___

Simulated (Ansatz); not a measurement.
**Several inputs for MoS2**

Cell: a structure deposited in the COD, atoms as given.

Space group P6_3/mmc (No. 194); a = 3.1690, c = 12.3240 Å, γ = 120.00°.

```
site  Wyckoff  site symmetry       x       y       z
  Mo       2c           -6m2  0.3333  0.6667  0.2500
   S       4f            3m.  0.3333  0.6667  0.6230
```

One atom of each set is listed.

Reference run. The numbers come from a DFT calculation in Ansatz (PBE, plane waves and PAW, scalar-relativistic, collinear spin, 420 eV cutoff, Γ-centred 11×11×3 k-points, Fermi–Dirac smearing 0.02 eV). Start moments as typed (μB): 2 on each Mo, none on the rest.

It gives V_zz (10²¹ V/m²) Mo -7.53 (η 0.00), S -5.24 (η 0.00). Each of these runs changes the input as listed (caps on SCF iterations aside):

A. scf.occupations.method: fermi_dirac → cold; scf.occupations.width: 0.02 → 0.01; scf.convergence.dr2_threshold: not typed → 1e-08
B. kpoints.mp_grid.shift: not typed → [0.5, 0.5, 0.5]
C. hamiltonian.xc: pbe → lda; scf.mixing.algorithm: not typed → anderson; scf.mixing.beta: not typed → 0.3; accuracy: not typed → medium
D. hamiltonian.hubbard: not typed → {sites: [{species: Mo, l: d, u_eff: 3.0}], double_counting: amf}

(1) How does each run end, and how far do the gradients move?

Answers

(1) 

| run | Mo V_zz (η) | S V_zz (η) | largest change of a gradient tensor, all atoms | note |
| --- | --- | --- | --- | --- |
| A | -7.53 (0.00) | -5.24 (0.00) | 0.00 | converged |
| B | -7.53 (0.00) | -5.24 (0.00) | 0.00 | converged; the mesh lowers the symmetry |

___

Copy every record above exactly as it stands.

— Exercise answer —
Simulated (Ansatz); not a measurement.
**Several inputs for MoS2**

Cell: a structure deposited in the COD, atoms as given.

Space group P6_3/mmc (No. 194); a = 3.1690, c = 12.3240 Å, γ = 120.00°.

```
site  Wyckoff  site symmetry       x       y       z
  Mo       2c           -6m2  0.3333  0.6667  0.2500
   S       4f            3m.  0.3333  0.6667  0.6230
```

One atom of each set is listed.

Reference run. The numbers come from a DFT calculation in Ansatz (PBE, plane waves and PAW, scalar-relativistic, collinear spin, 420 eV cutoff, Γ-centred 11×11×3 k-points, Fermi–Dirac smearing 0.02 eV). Start moments as typed (μB): 2 on each Mo, none on the rest.

It gives V_zz (10²¹ V/m²) Mo -7.53 (η 0.00), S -5.24 (η 0.00). Each of these runs changes the input as listed (caps on SCF iterations aside):

A. scf.occupations.method: fermi_dirac → cold; scf.occupations.width: 0.02 → 0.01; scf.convergence.dr2_threshold: not typed → 1e-08
B. kpoints.mp_grid.shift: not typed → [0.5, 0.5, 0.5]
C. hamiltonian.xc: pbe → lda; scf.mixing.algorithm: not typed → anderson; scf.mixing.beta: not typed → 0.3; accuracy: not typed → medium
D. hamiltonian.hubbard: not typed → {sites: [{species: Mo, l: d, u_eff: 3.0}], double_counting: amf}

(1) How does each run end, and how far do the gradients move?

Answers

(1) 

| run | Mo V_zz (η) | S V_zz (η) | largest change of a gradient tensor, all atoms | note |
| --- | --- | --- | --- | --- |
| A | -7.53 (0.00) | -5.24 (0.00) | 0.00 | converged |
| B | -7.53 (0.00) | -5.24 (0.00) | 0.00 | converged; the mesh lowers the symmetry |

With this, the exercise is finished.